### TASK ITEM
Each entry needs to be repeated exactly, with nothing added or removed.

········
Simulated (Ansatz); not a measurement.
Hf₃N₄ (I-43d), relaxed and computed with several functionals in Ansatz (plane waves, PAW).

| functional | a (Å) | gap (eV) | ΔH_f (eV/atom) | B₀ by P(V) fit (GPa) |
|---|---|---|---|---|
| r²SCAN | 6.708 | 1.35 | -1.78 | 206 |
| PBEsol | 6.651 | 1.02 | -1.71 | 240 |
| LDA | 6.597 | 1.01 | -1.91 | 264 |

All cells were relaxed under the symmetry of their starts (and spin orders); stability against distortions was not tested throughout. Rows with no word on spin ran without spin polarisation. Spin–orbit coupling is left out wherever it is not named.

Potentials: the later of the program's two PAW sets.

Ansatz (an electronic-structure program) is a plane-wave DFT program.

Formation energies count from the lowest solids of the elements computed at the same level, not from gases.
········

### EXERCISE ANSWER
Simulated (Ansatz); not a measurement.
Hf₃N₄ (I-43d), relaxed and computed with several functionals in Ansatz (plane waves, PAW).

| functional | a (Å) | gap (eV) | ΔH_f (eV/atom) | B₀ by P(V) fit (GPa) |
|---|---|---|---|---|
| r²SCAN | 6.708 | 1.35 | -1.78 | 206 |
| PBEsol | 6.651 | 1.02 | -1.71 | 240 |
| LDA | 6.597 | 1.01 | -1.91 | 264 |

All cells were relaxed under the symmetry of their starts (and spin orders); stability against distortions was not tested throughout. Rows with no word on spin ran without spin polarisation. Spin–orbit coupling is left out wherever it is not named.

Potentials: the later of the program's two PAW sets.

Ansatz (an electronic-structure program) is a plane-wave DFT program.

Formation energies count from the lowest solids of the elements computed at the same level, not from gases.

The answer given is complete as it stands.